### REQUIRED ACTION
Using the entries below, write out the line with "0.105 | 0.123 |", the line with "0.122 | 0.142 |", and every line in between, exactly as each is written.

⟨

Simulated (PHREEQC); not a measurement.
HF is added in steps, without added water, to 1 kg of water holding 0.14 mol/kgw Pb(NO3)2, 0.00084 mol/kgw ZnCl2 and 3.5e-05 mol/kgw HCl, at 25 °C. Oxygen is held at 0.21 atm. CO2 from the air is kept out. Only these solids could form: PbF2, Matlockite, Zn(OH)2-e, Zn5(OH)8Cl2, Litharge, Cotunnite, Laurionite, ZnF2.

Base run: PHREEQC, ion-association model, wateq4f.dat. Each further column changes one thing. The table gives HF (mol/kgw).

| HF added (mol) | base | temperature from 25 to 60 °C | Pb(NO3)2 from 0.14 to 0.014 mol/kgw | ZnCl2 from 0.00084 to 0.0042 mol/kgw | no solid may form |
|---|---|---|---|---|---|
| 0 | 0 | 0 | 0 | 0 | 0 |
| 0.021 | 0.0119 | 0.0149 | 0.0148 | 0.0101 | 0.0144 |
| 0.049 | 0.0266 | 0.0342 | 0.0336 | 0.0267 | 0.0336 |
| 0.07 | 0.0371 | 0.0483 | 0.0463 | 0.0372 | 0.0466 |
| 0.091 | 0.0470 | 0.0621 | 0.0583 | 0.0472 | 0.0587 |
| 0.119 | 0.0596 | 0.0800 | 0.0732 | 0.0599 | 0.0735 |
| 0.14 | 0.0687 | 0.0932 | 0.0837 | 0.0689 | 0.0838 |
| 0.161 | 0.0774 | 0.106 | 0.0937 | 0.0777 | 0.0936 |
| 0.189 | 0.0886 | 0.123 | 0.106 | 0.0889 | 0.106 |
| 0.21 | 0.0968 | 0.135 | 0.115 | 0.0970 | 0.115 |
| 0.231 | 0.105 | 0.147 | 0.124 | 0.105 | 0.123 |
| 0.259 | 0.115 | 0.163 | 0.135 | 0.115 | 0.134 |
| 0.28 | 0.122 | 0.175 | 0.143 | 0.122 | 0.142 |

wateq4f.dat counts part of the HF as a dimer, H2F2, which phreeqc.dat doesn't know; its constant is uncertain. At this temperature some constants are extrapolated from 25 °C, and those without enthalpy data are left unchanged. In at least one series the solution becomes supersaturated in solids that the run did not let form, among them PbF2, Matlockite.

⟩

### EXERCISE RESPONSE
| 0.231 | 0.105 | 0.147 | 0.124 | 0.105 | 0.123 |
| 0.259 | 0.115 | 0.163 | 0.135 | 0.115 | 0.134 |
| 0.28 | 0.122 | 0.175 | 0.143 | 0.122 | 0.142 |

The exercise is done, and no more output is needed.